Work item.
Write out exactly the lines of the entries below, from the first through the line containing "Question: Which Newman", and nothing beyond them.

*** Excerpted records ***
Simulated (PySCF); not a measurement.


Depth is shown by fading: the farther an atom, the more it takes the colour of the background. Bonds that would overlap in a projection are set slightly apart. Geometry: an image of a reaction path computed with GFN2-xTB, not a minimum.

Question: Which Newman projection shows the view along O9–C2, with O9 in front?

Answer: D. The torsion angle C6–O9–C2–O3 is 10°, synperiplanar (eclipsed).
*** End of Excerpted records ***

Your response.
Simulated (PySCF); not a measurement.


Depth is shown by fading: the farther an atom, the more it takes the colour of the background. Bonds that would overlap in a projection are set slightly apart. Geometry: an image of a reaction path computed with GFN2-xTB, not a minimum.

Question: Which Newman projection shows the view along O9–C2, with O9 in front?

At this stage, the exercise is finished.